-- Opening Marker --

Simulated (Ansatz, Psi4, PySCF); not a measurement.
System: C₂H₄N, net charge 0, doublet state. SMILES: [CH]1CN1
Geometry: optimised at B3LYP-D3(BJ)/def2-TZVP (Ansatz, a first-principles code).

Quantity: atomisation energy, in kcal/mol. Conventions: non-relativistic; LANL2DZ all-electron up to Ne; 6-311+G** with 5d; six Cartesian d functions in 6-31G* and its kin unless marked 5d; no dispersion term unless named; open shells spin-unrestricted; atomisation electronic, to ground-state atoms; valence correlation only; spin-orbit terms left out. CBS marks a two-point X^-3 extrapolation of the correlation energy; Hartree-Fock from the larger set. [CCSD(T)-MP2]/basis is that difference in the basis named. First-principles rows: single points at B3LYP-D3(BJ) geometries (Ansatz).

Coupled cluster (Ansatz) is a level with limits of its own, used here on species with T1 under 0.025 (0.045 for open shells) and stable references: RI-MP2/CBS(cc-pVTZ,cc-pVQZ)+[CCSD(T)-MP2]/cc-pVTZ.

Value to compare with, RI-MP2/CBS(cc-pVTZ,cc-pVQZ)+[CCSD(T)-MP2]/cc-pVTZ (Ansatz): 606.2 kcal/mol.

-- Closing Marker --

__TASK ITEM__
Could you reproduce exactly the lines of the entries above, from the one with "Geometry: optimised at" through the one with "Coupled cluster (Ansatz)", and nothing else?

__YOUR RESPONSE__
Geometry: optimised at B3LYP-D3(BJ)/def2-TZVP (Ansatz, a first-principles code).

Quantity: atomisation energy, in kcal/mol. Conventions: non-relativistic; LANL2DZ all-electron up to Ne; 6-311+G** with 5d; six Cartesian d functions in 6-31G* and its kin unless marked 5d; no dispersion term unless named; open shells spin-unrestricted; atomisation electronic, to ground-state atoms; valence correlation only; spin-orbit terms left out. CBS marks a two-point X^-3 extrapolation of the correlation energy; Hartree-Fock from the larger set. [CCSD(T)-MP2]/basis is that difference in the basis named. First-principles rows: single points at B3LYP-D3(BJ) geometries (Ansatz).

Coupled cluster (Ansatz) is a level with limits of its own, used here on species with T1 under 0.025 (0.045 for open shells) and stable references: RI-MP2/CBS(cc-pVTZ,cc-pVQZ)+[CCSD(T)-MP2]/cc-pVTZ.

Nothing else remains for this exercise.